Work request
Up through the line that contains "0.0400 | -7.7 |", retype the entries exactly, beginning at the very first line.

Material shown
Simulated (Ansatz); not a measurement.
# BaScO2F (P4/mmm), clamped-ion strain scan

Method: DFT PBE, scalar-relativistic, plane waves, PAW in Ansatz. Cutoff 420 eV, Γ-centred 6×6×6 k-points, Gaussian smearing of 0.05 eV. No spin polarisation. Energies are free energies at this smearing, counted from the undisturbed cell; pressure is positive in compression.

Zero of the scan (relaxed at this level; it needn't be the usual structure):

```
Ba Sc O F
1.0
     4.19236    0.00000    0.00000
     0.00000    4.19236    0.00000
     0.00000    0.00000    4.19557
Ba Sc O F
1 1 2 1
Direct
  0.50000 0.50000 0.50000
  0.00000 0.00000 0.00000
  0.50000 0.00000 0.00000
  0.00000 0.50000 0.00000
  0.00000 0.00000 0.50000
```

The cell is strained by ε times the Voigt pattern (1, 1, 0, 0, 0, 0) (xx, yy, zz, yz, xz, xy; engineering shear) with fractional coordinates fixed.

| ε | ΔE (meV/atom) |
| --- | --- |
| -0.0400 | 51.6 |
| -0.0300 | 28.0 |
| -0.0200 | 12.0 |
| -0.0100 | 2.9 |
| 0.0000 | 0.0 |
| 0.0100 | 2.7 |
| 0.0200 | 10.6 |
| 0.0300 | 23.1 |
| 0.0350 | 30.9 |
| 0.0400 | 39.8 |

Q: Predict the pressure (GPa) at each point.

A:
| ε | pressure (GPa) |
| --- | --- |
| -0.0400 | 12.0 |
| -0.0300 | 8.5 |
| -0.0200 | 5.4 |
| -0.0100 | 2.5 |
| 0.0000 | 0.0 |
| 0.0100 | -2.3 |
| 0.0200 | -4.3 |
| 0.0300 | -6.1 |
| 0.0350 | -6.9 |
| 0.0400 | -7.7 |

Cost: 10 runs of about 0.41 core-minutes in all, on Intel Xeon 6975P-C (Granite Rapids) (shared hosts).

Written response
Simulated (Ansatz); not a measurement.
# BaScO2F (P4/mmm), clamped-ion strain scan

Method: DFT PBE, scalar-relativistic, plane waves, PAW in Ansatz. Cutoff 420 eV, Γ-centred 6×6×6 k-points, Gaussian smearing of 0.05 eV. No spin polarisation. Energies are free energies at this smearing, counted from the undisturbed cell; pressure is positive in compression.

Zero of the scan (relaxed at this level; it needn't be the usual structure):

```
Ba Sc O F
1.0
     4.19236    0.00000    0.00000
     0.00000    4.19236    0.00000
     0.00000    0.00000    4.19557
Ba Sc O F
1 1 2 1
Direct
  0.50000 0.50000 0.50000
  0.00000 0.00000 0.00000
  0.50000 0.00000 0.00000
  0.00000 0.50000 0.00000
  0.00000 0.00000 0.50000
```

The cell is strained by ε times the Voigt pattern (1, 1, 0, 0, 0, 0) (xx, yy, zz, yz, xz, xy; engineering shear) with fractional coordinates fixed.

| ε | ΔE (meV/atom) |
| --- | --- |
| -0.0400 | 51.6 |
| -0.0300 | 28.0 |
| -0.0200 | 12.0 |
| -0.0100 | 2.9 |
| 0.0000 | 0.0 |
| 0.0100 | 2.7 |
| 0.0200 | 10.6 |
| 0.0300 | 23.1 |
| 0.0350 | 30.9 |
| 0.0400 | 39.8 |

Q: Predict the pressure (GPa) at each point.

A:
| ε | pressure (GPa) |
| --- | --- |
| -0.0400 | 12.0 |
| -0.0300 | 8.5 |
| -0.0200 | 5.4 |
| -0.0100 | 2.5 |
| 0.0000 | 0.0 |
| 0.0100 | -2.3 |
| 0.0200 | -4.3 |
| 0.0300 | -6.1 |
| 0.0350 | -6.9 |
| 0.0400 | -7.7 |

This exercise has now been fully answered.